• Assignment
From the first line to the last, repeat the data below exactly.

[Start of section]
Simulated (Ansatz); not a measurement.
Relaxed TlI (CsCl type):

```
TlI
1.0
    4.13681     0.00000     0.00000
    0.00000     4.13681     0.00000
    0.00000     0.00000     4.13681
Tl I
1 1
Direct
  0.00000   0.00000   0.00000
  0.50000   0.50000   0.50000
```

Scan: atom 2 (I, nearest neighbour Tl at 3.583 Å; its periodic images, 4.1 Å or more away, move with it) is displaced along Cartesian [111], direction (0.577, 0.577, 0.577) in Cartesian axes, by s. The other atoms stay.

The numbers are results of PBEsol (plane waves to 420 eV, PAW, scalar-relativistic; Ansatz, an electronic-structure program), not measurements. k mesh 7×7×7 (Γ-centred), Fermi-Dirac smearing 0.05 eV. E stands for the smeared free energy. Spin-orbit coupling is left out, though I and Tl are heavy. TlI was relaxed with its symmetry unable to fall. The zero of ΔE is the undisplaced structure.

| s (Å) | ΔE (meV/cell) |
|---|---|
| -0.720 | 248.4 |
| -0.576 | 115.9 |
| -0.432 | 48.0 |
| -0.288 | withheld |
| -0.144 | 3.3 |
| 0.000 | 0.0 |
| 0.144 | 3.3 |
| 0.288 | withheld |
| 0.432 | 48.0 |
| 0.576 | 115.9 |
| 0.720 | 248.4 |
[End of section]

• Exercise output
Simulated (Ansatz); not a measurement.
Relaxed TlI (CsCl type):

```
TlI
1.0
    4.13681     0.00000     0.00000
    0.00000     4.13681     0.00000
    0.00000     0.00000     4.13681
Tl I
1 1
Direct
  0.00000   0.00000   0.00000
  0.50000   0.50000   0.50000
```

Scan: atom 2 (I, nearest neighbour Tl at 3.583 Å; its periodic images, 4.1 Å or more away, move with it) is displaced along Cartesian [111], direction (0.577, 0.577, 0.577) in Cartesian axes, by s. The other atoms stay.

The numbers are results of PBEsol (plane waves to 420 eV, PAW, scalar-relativistic; Ansatz, an electronic-structure program), not measurements. k mesh 7×7×7 (Γ-centred), Fermi-Dirac smearing 0.05 eV. E stands for the smeared free energy. Spin-orbit coupling is left out, though I and Tl are heavy. TlI was relaxed with its symmetry unable to fall. The zero of ΔE is the undisplaced structure.

| s (Å) | ΔE (meV/cell) |
|---|---|
| -0.720 | 248.4 |
| -0.576 | 115.9 |
| -0.432 | 48.0 |
| -0.288 | withheld |
| -0.144 | 3.3 |
| 0.000 | 0.0 |
| 0.144 | 3.3 |
| 0.288 | withheld |
| 0.432 | 48.0 |
| 0.576 | 115.9 |
| 0.720 | 248.4 |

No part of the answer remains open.